> _Action item_
Please output, without any change, the lines of the material below from the very first through the one with "-754 meV/atom.".

> _Data supplied_

------------------------------------------------------------

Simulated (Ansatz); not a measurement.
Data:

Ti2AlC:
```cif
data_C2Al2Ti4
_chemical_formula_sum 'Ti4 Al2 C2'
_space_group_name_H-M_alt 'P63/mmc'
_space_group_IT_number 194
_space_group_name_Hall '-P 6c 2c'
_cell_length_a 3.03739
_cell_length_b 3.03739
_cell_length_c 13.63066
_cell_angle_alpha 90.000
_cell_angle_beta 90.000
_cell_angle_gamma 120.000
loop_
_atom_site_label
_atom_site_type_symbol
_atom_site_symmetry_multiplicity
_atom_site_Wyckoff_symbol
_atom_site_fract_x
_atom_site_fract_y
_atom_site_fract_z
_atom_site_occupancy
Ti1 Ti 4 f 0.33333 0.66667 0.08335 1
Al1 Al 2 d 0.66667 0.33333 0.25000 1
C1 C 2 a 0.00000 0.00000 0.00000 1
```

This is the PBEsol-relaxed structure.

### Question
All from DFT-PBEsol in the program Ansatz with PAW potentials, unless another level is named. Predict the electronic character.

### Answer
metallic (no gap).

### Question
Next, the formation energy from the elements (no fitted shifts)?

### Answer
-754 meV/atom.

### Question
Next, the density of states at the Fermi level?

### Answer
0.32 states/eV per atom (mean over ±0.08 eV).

------------------------------------------------------------

> _Result_
Simulated (Ansatz); not a measurement.
Data:

Ti2AlC:
```cif
data_C2Al2Ti4
_chemical_formula_sum 'Ti4 Al2 C2'
_space_group_name_H-M_alt 'P63/mmc'
_space_group_IT_number 194
_space_group_name_Hall '-P 6c 2c'
_cell_length_a 3.03739
_cell_length_b 3.03739
_cell_length_c 13.63066
_cell_angle_alpha 90.000
_cell_angle_beta 90.000
_cell_angle_gamma 120.000
loop_
_atom_site_label
_atom_site_type_symbol
_atom_site_symmetry_multiplicity
_atom_site_Wyckoff_symbol
_atom_site_fract_x
_atom_site_fract_y
_atom_site_fract_z
_atom_site_occupancy
Ti1 Ti 4 f 0.33333 0.66667 0.08335 1
Al1 Al 2 d 0.66667 0.33333 0.25000 1
C1 C 2 a 0.00000 0.00000 0.00000 1
```

This is the PBEsol-relaxed structure.

### Question
All from DFT-PBEsol in the program Ansatz with PAW potentials, unless another level is named. Predict the electronic character.

### Answer
metallic (no gap).

### Question
Next, the formation energy from the elements (no fitted shifts)?

### Answer
-754 meV/atom.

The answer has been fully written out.